Dataset records:
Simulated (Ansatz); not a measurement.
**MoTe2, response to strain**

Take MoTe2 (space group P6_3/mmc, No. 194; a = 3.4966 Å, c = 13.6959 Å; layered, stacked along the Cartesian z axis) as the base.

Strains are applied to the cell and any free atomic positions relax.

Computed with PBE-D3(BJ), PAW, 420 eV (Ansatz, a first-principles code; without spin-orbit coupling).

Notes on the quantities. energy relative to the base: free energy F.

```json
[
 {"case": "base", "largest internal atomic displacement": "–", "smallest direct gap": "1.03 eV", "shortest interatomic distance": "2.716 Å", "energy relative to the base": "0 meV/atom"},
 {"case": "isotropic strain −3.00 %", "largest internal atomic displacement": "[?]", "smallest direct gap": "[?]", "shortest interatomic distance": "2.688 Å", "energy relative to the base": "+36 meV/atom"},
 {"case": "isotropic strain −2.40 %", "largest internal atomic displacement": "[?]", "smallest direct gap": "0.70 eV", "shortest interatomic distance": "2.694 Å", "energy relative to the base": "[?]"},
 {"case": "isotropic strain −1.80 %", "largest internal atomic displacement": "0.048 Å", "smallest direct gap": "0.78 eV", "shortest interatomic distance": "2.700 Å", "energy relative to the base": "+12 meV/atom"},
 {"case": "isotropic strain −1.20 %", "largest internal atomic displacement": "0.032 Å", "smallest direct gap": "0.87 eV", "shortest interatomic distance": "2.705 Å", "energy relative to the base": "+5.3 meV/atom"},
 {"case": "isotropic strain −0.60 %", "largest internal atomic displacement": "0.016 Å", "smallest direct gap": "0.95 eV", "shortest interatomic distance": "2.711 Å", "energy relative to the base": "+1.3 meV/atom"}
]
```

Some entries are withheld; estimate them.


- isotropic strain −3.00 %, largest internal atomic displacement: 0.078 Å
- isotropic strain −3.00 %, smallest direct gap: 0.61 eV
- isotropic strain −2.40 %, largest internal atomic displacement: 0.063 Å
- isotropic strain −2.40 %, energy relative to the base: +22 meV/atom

Task item:
Retype only this range exactly: the first line of the data through the line where "Computed with PBE-D3(BJ), PAW, 420" appears.

Written reply:
Simulated (Ansatz); not a measurement.
**MoTe2, response to strain**

Take MoTe2 (space group P6_3/mmc, No. 194; a = 3.4966 Å, c = 13.6959 Å; layered, stacked along the Cartesian z axis) as the base.

Strains are applied to the cell and any free atomic positions relax.

Computed with PBE-D3(BJ), PAW, 420 eV (Ansatz, a first-principles code; without spin-orbit coupling).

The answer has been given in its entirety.